### Dataset extract
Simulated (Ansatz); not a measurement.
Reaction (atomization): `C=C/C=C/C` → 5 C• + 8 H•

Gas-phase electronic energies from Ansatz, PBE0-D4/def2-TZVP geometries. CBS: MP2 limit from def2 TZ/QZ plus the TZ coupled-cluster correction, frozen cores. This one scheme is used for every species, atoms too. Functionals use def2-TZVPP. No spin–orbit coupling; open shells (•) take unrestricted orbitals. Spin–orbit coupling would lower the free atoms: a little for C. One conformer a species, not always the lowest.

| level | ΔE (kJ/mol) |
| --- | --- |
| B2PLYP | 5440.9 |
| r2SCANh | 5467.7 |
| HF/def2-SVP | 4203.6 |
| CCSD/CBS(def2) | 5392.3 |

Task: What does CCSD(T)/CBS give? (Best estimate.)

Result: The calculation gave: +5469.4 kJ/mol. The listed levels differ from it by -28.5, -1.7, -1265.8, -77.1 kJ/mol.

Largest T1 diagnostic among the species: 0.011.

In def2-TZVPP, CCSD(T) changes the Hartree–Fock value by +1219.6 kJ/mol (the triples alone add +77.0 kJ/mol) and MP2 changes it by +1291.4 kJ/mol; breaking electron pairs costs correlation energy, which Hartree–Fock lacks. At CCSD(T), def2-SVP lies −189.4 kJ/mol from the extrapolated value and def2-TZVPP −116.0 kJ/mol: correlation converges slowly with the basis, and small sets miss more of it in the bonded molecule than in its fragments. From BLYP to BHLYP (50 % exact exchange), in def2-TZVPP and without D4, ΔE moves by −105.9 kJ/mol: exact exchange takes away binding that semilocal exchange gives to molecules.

### Requirement
All of the listing above should be restated word for word.

### Answer space
Simulated (Ansatz); not a measurement.
Reaction (atomization): `C=C/C=C/C` → 5 C• + 8 H•

Gas-phase electronic energies from Ansatz, PBE0-D4/def2-TZVP geometries. CBS: MP2 limit from def2 TZ/QZ plus the TZ coupled-cluster correction, frozen cores. This one scheme is used for every species, atoms too. Functionals use def2-TZVPP. No spin–orbit coupling; open shells (•) take unrestricted orbitals. Spin–orbit coupling would lower the free atoms: a little for C. One conformer a species, not always the lowest.

| level | ΔE (kJ/mol) |
| --- | --- |
| B2PLYP | 5440.9 |
| r2SCANh | 5467.7 |
| HF/def2-SVP | 4203.6 |
| CCSD/CBS(def2) | 5392.3 |

Task: What does CCSD(T)/CBS give? (Best estimate.)

Result: The calculation gave: +5469.4 kJ/mol. The listed levels differ from it by -28.5, -1.7, -1265.8, -77.1 kJ/mol.

Largest T1 diagnostic among the species: 0.011.

In def2-TZVPP, CCSD(T) changes the Hartree–Fock value by +1219.6 kJ/mol (the triples alone add +77.0 kJ/mol) and MP2 changes it by +1291.4 kJ/mol; breaking electron pairs costs correlation energy, which Hartree–Fock lacks. At CCSD(T), def2-SVP lies −189.4 kJ/mol from the extrapolated value and def2-TZVPP −116.0 kJ/mol: correlation converges slowly with the basis, and small sets miss more of it in the bonded molecule than in its fragments. From BLYP to BHLYP (50 % exact exchange), in def2-TZVPP and without D4, ΔE moves by −105.9 kJ/mol: exact exchange takes away binding that semilocal exchange gives to molecules.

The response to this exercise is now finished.